Assignment: Print the records exactly. Every mark must remain.

■ ■ ■
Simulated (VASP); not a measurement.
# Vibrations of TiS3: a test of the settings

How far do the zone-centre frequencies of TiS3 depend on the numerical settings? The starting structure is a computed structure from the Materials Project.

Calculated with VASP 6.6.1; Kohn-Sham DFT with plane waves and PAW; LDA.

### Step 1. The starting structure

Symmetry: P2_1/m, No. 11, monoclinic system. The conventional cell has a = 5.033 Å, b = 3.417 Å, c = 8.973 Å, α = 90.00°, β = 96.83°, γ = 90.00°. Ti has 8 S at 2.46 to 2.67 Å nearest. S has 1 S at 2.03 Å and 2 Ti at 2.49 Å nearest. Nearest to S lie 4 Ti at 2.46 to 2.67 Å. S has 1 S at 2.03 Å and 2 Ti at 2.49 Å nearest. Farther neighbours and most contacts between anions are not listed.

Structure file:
■ ■ ■

Task answer:
Simulated (VASP); not a measurement.
# Vibrations of TiS3: a test of the settings

How far do the zone-centre frequencies of TiS3 depend on the numerical settings? The starting structure is a computed structure from the Materials Project.

Calculated with VASP 6.6.1; Kohn-Sham DFT with plane waves and PAW; LDA.

### Step 1. The starting structure

Symmetry: P2_1/m, No. 11, monoclinic system. The conventional cell has a = 5.033 Å, b = 3.417 Å, c = 8.973 Å, α = 90.00°, β = 96.83°, γ = 90.00°. Ti has 8 S at 2.46 to 2.67 Å nearest. S has 1 S at 2.03 Å and 2 Ti at 2.49 Å nearest. Nearest to S lie 4 Ti at 2.46 to 2.67 Å. S has 1 S at 2.03 Å and 2 Ti at 2.49 Å nearest. Farther neighbours and most contacts between anions are not listed.

Structure file:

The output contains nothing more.